WORK INSTRUCTION:
Every record below should be printed exactly as it appears.

.....

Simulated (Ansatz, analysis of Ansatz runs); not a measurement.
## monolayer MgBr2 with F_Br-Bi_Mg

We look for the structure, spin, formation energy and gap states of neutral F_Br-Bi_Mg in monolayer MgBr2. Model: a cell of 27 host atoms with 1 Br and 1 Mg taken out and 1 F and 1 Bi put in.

.....

ANSWER AREA:
Simulated (Ansatz, analysis of Ansatz runs); not a measurement.
## monolayer MgBr2 with F_Br-Bi_Mg

We look for the structure, spin, formation energy and gap states of neutral F_Br-Bi_Mg in monolayer MgBr2. Model: a cell of 27 host atoms with 1 Br and 1 Mg taken out and 1 F and 1 Bi put in.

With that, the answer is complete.